● **BRIEF**
Repeat every line of the material that follows, word for word.

● **DATA FOR REVIEW**
──────────────────────────────

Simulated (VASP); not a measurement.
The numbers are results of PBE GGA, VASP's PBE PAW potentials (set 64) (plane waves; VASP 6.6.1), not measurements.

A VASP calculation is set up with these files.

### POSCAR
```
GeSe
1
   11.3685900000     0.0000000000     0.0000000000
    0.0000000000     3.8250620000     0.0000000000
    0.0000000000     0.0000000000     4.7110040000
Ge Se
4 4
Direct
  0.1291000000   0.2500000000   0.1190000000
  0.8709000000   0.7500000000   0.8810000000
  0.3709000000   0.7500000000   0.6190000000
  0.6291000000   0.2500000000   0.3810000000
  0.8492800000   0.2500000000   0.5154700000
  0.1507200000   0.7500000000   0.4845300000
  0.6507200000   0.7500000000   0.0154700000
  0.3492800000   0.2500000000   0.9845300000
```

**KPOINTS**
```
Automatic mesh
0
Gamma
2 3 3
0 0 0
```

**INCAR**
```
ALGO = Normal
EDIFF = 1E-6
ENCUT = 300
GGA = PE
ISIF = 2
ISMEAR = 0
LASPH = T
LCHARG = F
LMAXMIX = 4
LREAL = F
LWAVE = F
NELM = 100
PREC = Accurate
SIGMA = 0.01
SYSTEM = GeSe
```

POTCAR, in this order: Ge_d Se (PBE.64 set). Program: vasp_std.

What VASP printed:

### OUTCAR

──────────────────────────────

● **REPLY**
Simulated (VASP); not a measurement.
The numbers are results of PBE GGA, VASP's PBE PAW potentials (set 64) (plane waves; VASP 6.6.1), not measurements.

A VASP calculation is set up with these files.

### POSCAR
```
GeSe
1
   11.3685900000     0.0000000000     0.0000000000
    0.0000000000     3.8250620000     0.0000000000
    0.0000000000     0.0000000000     4.7110040000
Ge Se
4 4
Direct
  0.1291000000   0.2500000000   0.1190000000
  0.8709000000   0.7500000000   0.8810000000
  0.3709000000   0.7500000000   0.6190000000
  0.6291000000   0.2500000000   0.3810000000
  0.8492800000   0.2500000000   0.5154700000
  0.1507200000   0.7500000000   0.4845300000
  0.6507200000   0.7500000000   0.0154700000
  0.3492800000   0.2500000000   0.9845300000
```

**KPOINTS**
```
Automatic mesh
0
Gamma
2 3 3
0 0 0
```

**INCAR**
```
ALGO = Normal
EDIFF = 1E-6
ENCUT = 300
GGA = PE
ISIF = 2
ISMEAR = 0
LASPH = T
LCHARG = F
LMAXMIX = 4
LREAL = F
LWAVE = F
NELM = 100
PREC = Accurate
SIGMA = 0.01
SYSTEM = GeSe
```

POTCAR, in this order: Ge_d Se (PBE.64 set). Program: vasp_std.

What VASP printed:

### OUTCAR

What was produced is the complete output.